Work item:
Reproduce the full set of records that follow, exactly as shown.

-*-

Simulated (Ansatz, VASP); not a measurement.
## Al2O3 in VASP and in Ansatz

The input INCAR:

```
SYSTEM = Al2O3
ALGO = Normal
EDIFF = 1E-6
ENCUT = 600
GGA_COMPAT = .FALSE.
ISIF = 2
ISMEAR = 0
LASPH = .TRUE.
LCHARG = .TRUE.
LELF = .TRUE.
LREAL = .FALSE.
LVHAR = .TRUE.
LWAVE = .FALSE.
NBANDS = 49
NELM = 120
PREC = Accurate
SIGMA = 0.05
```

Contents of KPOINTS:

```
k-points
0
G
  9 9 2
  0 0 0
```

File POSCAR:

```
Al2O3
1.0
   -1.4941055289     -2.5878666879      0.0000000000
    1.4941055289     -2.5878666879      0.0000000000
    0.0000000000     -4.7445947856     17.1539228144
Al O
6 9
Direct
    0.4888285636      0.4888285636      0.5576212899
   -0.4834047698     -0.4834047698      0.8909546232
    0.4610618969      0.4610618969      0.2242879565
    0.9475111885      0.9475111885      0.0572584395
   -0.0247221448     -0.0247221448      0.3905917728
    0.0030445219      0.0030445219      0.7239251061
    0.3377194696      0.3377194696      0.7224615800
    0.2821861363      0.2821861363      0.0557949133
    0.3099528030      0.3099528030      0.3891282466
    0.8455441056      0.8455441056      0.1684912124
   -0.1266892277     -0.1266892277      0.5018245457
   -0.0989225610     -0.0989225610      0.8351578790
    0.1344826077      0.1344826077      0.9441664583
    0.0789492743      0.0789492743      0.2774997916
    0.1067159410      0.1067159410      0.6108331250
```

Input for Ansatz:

-*-

Written solution:
Simulated (Ansatz, VASP); not a measurement.
## Al2O3 in VASP and in Ansatz

The input INCAR:

```
SYSTEM = Al2O3
ALGO = Normal
EDIFF = 1E-6
ENCUT = 600
GGA_COMPAT = .FALSE.
ISIF = 2
ISMEAR = 0
LASPH = .TRUE.
LCHARG = .TRUE.
LELF = .TRUE.
LREAL = .FALSE.
LVHAR = .TRUE.
LWAVE = .FALSE.
NBANDS = 49
NELM = 120
PREC = Accurate
SIGMA = 0.05
```

Contents of KPOINTS:

```
k-points
0
G
  9 9 2
  0 0 0
```

File POSCAR:

```
Al2O3
1.0
   -1.4941055289     -2.5878666879      0.0000000000
    1.4941055289     -2.5878666879      0.0000000000
    0.0000000000     -4.7445947856     17.1539228144
Al O
6 9
Direct
    0.4888285636      0.4888285636      0.5576212899
   -0.4834047698     -0.4834047698      0.8909546232
    0.4610618969      0.4610618969      0.2242879565
    0.9475111885      0.9475111885      0.0572584395
   -0.0247221448     -0.0247221448      0.3905917728
    0.0030445219      0.0030445219      0.7239251061
    0.3377194696      0.3377194696      0.7224615800
    0.2821861363      0.2821861363      0.0557949133
    0.3099528030      0.3099528030      0.3891282466
    0.8455441056      0.8455441056      0.1684912124
   -0.1266892277     -0.1266892277      0.5018245457
   -0.0989225610     -0.0989225610      0.8351578790
    0.1344826077      0.1344826077      0.9441664583
    0.0789492743      0.0789492743      0.2774997916
    0.1067159410      0.1067159410      0.6108331250
```

Input for Ansatz:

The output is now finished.